Assignment
Copy exactly the lines from the start of the data below through the one that carries "# La3Sn4Mg4, a", and only those.

Given information
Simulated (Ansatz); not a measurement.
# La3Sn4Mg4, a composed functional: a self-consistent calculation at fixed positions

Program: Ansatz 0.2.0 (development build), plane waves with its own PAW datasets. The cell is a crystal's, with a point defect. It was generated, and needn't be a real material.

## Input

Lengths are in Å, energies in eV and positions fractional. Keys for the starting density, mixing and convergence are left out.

Task output
Simulated (Ansatz); not a measurement.
# La3Sn4Mg4, a composed functional: a self-consistent calculation at fixed positions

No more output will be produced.